▶ _Work instruction_
Extract the first line through the line containing "Method: DFT, PBE+U, plane-wave" from the listing below, exactly as written.

Start of Block

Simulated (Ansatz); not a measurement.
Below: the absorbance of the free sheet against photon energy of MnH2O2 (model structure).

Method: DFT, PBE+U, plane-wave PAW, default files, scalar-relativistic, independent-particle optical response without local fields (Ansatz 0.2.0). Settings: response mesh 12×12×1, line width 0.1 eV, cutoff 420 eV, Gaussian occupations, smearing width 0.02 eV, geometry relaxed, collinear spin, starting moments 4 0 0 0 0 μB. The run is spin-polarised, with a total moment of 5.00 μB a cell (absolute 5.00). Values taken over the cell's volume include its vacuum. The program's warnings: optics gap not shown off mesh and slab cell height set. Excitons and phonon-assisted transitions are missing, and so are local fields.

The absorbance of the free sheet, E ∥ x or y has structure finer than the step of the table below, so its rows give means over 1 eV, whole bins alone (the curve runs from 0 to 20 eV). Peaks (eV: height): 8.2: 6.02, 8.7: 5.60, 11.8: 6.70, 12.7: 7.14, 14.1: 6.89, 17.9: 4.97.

End of Block

▶ _Your response_
Simulated (Ansatz); not a measurement.
Below: the absorbance of the free sheet against photon energy of MnH2O2 (model structure).

Method: DFT, PBE+U, plane-wave PAW, default files, scalar-relativistic, independent-particle optical response without local fields (Ansatz 0.2.0). Settings: response mesh 12×12×1, line width 0.1 eV, cutoff 420 eV, Gaussian occupations, smearing width 0.02 eV, geometry relaxed, collinear spin, starting moments 4 0 0 0 0 μB. The run is spin-polarised, with a total moment of 5.00 μB a cell (absolute 5.00). Values taken over the cell's volume include its vacuum. The program's warnings: optics gap not shown off mesh and slab cell height set. Excitons and phonon-assisted transitions are missing, and so are local fields.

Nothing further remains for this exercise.